WORK REQUEST: Type the entries out once more. Match them exactly.

DATA TO EXAMINE:
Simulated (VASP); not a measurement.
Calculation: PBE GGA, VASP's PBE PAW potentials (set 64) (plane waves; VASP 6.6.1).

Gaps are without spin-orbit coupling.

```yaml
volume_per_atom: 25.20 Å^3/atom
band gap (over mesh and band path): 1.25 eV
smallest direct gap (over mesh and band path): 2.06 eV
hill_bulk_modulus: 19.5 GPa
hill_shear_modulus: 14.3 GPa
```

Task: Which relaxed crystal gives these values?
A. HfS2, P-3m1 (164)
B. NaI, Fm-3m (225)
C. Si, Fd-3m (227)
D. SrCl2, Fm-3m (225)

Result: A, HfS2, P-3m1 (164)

RESPONSE AREA:
Simulated (VASP); not a measurement.
Calculation: PBE GGA, VASP's PBE PAW potentials (set 64) (plane waves; VASP 6.6.1).

Gaps are without spin-orbit coupling.

```yaml
volume_per_atom: 25.20 Å^3/atom
band gap (over mesh and band path): 1.25 eV
smallest direct gap (over mesh and band path): 2.06 eV
hill_bulk_modulus: 19.5 GPa
hill_shear_modulus: 14.3 GPa
```

Task: Which relaxed crystal gives these values?
A. HfS2, P-3m1 (164)
B. NaI, Fm-3m (225)
C. Si, Fd-3m (227)
D. SrCl2, Fm-3m (225)

Result: A, HfS2, P-3m1 (164)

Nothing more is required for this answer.